- Work order -
There is material below. Print exactly the lines starting at the line with "The picture is" and ending at the line with "All numbers below", ends included, and no others.

■ ■ ■ ■ ■ ■ ■

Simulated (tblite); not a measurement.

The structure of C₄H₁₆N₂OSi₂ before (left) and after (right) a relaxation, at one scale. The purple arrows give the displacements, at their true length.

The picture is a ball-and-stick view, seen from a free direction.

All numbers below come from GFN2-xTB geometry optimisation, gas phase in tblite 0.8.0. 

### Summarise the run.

■ ■ ■ ■ ■ ■ ■

- Exercise result -
The picture is a ball-and-stick view, seen from a free direction.

All numbers below come from GFN2-xTB geometry optimisation, gas phase in tblite 0.8.0. 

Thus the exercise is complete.